◆ WORK TASK ◆
Repeat exactly the lines of the listing below, please, starting with the first and ending with the line containing "The cell comes"; leave out the rest.

◆ DATA FOR ANALYSIS ◆
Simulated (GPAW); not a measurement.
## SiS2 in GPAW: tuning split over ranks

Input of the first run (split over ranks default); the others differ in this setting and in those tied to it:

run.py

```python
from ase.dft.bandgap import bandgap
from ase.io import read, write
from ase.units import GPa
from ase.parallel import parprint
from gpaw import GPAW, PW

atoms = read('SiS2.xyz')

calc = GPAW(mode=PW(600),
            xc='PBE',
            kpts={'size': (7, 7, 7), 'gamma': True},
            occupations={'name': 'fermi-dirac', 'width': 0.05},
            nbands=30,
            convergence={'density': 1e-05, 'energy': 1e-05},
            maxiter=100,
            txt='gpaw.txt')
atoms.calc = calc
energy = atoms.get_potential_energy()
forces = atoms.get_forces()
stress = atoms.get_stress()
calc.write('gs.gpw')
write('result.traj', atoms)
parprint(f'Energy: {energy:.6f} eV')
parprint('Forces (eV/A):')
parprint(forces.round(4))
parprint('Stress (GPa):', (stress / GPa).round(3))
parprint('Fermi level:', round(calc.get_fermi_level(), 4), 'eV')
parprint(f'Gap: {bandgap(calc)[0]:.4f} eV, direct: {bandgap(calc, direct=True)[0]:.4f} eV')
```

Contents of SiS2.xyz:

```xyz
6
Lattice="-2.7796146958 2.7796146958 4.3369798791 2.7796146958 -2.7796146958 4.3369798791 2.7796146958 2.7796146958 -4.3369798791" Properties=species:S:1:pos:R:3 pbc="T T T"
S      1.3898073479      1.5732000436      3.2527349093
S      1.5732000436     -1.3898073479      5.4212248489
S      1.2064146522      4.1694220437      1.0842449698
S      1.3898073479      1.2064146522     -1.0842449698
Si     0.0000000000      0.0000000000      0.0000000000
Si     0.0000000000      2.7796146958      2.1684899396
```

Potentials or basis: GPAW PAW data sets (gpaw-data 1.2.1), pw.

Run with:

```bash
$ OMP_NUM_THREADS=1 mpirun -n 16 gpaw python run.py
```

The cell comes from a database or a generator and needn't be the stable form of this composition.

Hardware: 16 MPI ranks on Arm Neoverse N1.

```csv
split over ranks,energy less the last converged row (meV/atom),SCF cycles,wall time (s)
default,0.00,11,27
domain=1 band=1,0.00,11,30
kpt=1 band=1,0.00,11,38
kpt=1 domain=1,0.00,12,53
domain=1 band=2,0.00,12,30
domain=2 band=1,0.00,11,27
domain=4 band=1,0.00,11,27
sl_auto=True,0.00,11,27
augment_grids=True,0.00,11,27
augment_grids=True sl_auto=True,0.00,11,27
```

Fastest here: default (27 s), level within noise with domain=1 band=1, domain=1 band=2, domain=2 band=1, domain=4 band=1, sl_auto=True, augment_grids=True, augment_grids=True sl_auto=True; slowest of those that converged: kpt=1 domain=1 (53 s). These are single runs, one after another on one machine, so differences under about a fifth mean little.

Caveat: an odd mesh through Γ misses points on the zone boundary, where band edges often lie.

◆ SOLUTION ◆
Simulated (GPAW); not a measurement.
## SiS2 in GPAW: tuning split over ranks

Input of the first run (split over ranks default); the others differ in this setting and in those tied to it:

run.py

```python
from ase.dft.bandgap import bandgap
from ase.io import read, write
from ase.units import GPa
from ase.parallel import parprint
from gpaw import GPAW, PW

atoms = read('SiS2.xyz')

calc = GPAW(mode=PW(600),
            xc='PBE',
            kpts={'size': (7, 7, 7), 'gamma': True},
            occupations={'name': 'fermi-dirac', 'width': 0.05},
            nbands=30,
            convergence={'density': 1e-05, 'energy': 1e-05},
            maxiter=100,
            txt='gpaw.txt')
atoms.calc = calc
energy = atoms.get_potential_energy()
forces = atoms.get_forces()
stress = atoms.get_stress()
calc.write('gs.gpw')
write('result.traj', atoms)
parprint(f'Energy: {energy:.6f} eV')
parprint('Forces (eV/A):')
parprint(forces.round(4))
parprint('Stress (GPa):', (stress / GPa).round(3))
parprint('Fermi level:', round(calc.get_fermi_level(), 4), 'eV')
parprint(f'Gap: {bandgap(calc)[0]:.4f} eV, direct: {bandgap(calc, direct=True)[0]:.4f} eV')
```

Contents of SiS2.xyz:

```xyz
6
Lattice="-2.7796146958 2.7796146958 4.3369798791 2.7796146958 -2.7796146958 4.3369798791 2.7796146958 2.7796146958 -4.3369798791" Properties=species:S:1:pos:R:3 pbc="T T T"
S      1.3898073479      1.5732000436      3.2527349093
S      1.5732000436     -1.3898073479      5.4212248489
S      1.2064146522      4.1694220437      1.0842449698
S      1.3898073479      1.2064146522     -1.0842449698
Si     0.0000000000      0.0000000000      0.0000000000
Si     0.0000000000      2.7796146958      2.1684899396
```

Potentials or basis: GPAW PAW data sets (gpaw-data 1.2.1), pw.

Run with:

```bash
$ OMP_NUM_THREADS=1 mpirun -n 16 gpaw python run.py
```

The cell comes from a database or a generator and needn't be the stable form of this composition.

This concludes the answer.